ENTRIES PROVIDED:
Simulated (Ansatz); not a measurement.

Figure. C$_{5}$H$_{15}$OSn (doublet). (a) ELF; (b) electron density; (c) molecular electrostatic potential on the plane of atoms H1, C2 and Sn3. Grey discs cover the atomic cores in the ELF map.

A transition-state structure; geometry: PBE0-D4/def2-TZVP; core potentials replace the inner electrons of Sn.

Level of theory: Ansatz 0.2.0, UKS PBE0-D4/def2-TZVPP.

WORK REQUEST: From the top of the listing above, restate each line word for word up to and including the line with "A transition-state structure;"; add nothing else.

TASK ANSWER:
Simulated (Ansatz); not a measurement.

Figure. C$_{5}$H$_{15}$OSn (doublet). (a) ELF; (b) electron density; (c) molecular electrostatic potential on the plane of atoms H1, C2 and Sn3. Grey discs cover the atomic cores in the ELF map.

A transition-state structure; geometry: PBE0-D4/def2-TZVP; core potentials replace the inner electrons of Sn.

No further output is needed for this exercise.